****************************************

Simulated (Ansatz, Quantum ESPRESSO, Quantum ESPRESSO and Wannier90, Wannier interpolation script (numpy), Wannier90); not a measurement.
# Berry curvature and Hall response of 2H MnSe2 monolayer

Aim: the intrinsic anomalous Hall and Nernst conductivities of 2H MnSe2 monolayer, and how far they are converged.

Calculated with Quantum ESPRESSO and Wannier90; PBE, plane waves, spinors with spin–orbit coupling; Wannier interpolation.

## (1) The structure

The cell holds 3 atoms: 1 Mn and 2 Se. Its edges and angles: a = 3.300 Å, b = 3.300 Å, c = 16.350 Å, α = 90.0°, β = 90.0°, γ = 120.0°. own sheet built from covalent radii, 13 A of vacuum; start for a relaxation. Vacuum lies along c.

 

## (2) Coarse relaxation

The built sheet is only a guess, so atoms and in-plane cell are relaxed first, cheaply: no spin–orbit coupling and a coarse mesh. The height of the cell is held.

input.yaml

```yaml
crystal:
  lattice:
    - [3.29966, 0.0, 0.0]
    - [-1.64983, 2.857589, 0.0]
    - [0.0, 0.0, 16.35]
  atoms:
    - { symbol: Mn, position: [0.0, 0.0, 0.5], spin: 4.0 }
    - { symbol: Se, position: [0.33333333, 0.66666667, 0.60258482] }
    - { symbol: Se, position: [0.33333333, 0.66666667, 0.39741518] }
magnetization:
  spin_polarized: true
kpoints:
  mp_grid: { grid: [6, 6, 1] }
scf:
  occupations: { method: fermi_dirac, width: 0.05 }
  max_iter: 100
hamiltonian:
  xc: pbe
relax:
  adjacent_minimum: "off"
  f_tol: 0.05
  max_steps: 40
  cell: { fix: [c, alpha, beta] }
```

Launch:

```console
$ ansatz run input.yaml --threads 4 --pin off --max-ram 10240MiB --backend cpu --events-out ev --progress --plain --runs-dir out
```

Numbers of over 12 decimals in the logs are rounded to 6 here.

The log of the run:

****************************************

ACTIVITY
Word for word, restate the lines above from the line containing "The cell holds" through the line containing "## (2) Coarse relaxation", with both included and nothing else.

RESPONSE AREA
The cell holds 3 atoms: 1 Mn and 2 Se. Its edges and angles: a = 3.300 Å, b = 3.300 Å, c = 16.350 Å, α = 90.0°, β = 90.0°, γ = 120.0°. own sheet built from covalent radii, 13 A of vacuum; start for a relaxation. Vacuum lies along c.

 

## (2) Coarse relaxation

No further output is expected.